__Action item__:
Send back exactly the lines from the opening line of the records below through the one with "Aim: the single point of ZrPbO3 with PBEsol.".

__Listed records__:
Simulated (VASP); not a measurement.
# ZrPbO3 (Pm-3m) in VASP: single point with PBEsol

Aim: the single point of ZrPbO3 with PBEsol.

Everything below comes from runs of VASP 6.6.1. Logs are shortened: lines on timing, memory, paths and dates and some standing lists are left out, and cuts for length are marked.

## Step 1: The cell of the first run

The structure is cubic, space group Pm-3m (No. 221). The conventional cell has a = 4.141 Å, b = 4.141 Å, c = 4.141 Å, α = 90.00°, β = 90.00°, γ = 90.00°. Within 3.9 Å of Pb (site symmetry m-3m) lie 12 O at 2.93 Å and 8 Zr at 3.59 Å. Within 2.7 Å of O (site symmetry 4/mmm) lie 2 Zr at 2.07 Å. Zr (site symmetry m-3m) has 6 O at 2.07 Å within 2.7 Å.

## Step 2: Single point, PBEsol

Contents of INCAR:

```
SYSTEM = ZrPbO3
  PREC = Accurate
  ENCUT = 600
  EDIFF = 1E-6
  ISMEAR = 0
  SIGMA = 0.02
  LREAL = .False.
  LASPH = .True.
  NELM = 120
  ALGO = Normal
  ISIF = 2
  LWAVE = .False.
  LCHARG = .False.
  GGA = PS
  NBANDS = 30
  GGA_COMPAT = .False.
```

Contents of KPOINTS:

__Answer section__:
Simulated (VASP); not a measurement.
# ZrPbO3 (Pm-3m) in VASP: single point with PBEsol

Aim: the single point of ZrPbO3 with PBEsol.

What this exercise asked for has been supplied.